Work request: Print out the data below. Do not alter a single line.

** Entries shown follows **

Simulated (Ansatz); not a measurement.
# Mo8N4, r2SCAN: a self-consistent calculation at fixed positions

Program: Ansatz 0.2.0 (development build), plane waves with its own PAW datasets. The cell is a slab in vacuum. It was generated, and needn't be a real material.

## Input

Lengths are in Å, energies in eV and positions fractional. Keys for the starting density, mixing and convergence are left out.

** End of Entries shown **

Response area:
Simulated (Ansatz); not a measurement.
# Mo8N4, r2SCAN: a self-consistent calculation at fixed positions

Program: Ansatz 0.2.0 (development build), plane waves with its own PAW datasets. The cell is a slab in vacuum. It was generated, and needn't be a real material.

## Input

Lengths are in Å, energies in eV and positions fractional. Keys for the starting density, mixing and convergence are left out.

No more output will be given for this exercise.